_Provided information_
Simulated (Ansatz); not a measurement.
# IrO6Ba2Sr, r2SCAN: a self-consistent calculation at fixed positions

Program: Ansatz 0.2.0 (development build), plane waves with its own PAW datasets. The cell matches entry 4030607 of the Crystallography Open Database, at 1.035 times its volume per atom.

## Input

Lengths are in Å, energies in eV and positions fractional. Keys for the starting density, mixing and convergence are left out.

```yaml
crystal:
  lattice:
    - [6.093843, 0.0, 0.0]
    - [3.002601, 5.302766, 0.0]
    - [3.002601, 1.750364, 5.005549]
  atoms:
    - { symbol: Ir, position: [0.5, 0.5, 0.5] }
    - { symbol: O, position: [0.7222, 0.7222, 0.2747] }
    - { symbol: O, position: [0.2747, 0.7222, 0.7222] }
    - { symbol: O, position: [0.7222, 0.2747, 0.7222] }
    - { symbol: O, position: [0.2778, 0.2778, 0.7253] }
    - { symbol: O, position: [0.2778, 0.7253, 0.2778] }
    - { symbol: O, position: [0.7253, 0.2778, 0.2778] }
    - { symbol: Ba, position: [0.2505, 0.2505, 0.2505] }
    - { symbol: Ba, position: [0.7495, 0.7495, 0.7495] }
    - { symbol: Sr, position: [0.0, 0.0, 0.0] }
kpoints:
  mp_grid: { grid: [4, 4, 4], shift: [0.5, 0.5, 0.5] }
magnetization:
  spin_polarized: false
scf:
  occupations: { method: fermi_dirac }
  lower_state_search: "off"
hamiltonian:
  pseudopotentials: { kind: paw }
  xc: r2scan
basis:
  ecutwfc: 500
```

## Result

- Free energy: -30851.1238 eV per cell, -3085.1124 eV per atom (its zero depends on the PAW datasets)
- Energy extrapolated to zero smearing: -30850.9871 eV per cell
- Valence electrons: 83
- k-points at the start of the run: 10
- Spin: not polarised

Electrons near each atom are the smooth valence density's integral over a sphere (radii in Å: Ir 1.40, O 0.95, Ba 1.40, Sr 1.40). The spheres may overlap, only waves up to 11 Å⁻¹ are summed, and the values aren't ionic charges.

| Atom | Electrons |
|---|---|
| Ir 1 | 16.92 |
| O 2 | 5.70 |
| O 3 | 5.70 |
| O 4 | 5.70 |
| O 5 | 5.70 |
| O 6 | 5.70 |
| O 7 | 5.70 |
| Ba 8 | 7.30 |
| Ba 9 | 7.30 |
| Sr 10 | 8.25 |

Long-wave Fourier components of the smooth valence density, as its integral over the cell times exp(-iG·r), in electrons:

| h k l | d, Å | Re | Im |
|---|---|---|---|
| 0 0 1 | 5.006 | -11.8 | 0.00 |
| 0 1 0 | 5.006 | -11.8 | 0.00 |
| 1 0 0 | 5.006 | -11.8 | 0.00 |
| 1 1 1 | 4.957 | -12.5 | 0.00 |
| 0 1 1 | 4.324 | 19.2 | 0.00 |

_Required action_
Write the opening line of the data above and every line after it, exactly, stopping once you have written the line with "-12.5 | 0.00 |".

_Answer box_
Simulated (Ansatz); not a measurement.
# IrO6Ba2Sr, r2SCAN: a self-consistent calculation at fixed positions

Program: Ansatz 0.2.0 (development build), plane waves with its own PAW datasets. The cell matches entry 4030607 of the Crystallography Open Database, at 1.035 times its volume per atom.

## Input

Lengths are in Å, energies in eV and positions fractional. Keys for the starting density, mixing and convergence are left out.

```yaml
crystal:
  lattice:
    - [6.093843, 0.0, 0.0]
    - [3.002601, 5.302766, 0.0]
    - [3.002601, 1.750364, 5.005549]
  atoms:
    - { symbol: Ir, position: [0.5, 0.5, 0.5] }
    - { symbol: O, position: [0.7222, 0.7222, 0.2747] }
    - { symbol: O, position: [0.2747, 0.7222, 0.7222] }
    - { symbol: O, position: [0.7222, 0.2747, 0.7222] }
    - { symbol: O, position: [0.2778, 0.2778, 0.7253] }
    - { symbol: O, position: [0.2778, 0.7253, 0.2778] }
    - { symbol: O, position: [0.7253, 0.2778, 0.2778] }
    - { symbol: Ba, position: [0.2505, 0.2505, 0.2505] }
    - { symbol: Ba, position: [0.7495, 0.7495, 0.7495] }
    - { symbol: Sr, position: [0.0, 0.0, 0.0] }
kpoints:
  mp_grid: { grid: [4, 4, 4], shift: [0.5, 0.5, 0.5] }
magnetization:
  spin_polarized: false
scf:
  occupations: { method: fermi_dirac }
  lower_state_search: "off"
hamiltonian:
  pseudopotentials: { kind: paw }
  xc: r2scan
basis:
  ecutwfc: 500
```

## Result

- Free energy: -30851.1238 eV per cell, -3085.1124 eV per atom (its zero depends on the PAW datasets)
- Energy extrapolated to zero smearing: -30850.9871 eV per cell
- Valence electrons: 83
- k-points at the start of the run: 10
- Spin: not polarised

Electrons near each atom are the smooth valence density's integral over a sphere (radii in Å: Ir 1.40, O 0.95, Ba 1.40, Sr 1.40). The spheres may overlap, only waves up to 11 Å⁻¹ are summed, and the values aren't ionic charges.

| Atom | Electrons |
|---|---|
| Ir 1 | 16.92 |
| O 2 | 5.70 |
| O 3 | 5.70 |
| O 4 | 5.70 |
| O 5 | 5.70 |
| O 6 | 5.70 |
| O 7 | 5.70 |
| Ba 8 | 7.30 |
| Ba 9 | 7.30 |
| Sr 10 | 8.25 |

Long-wave Fourier components of the smooth valence density, as its integral over the cell times exp(-iG·r), in electrons:

| h k l | d, Å | Re | Im |
|---|---|---|---|
| 0 0 1 | 5.006 | -11.8 | 0.00 |
| 0 1 0 | 5.006 | -11.8 | 0.00 |
| 1 0 0 | 5.006 | -11.8 | 0.00 |
| 1 1 1 | 4.957 | -12.5 | 0.00 |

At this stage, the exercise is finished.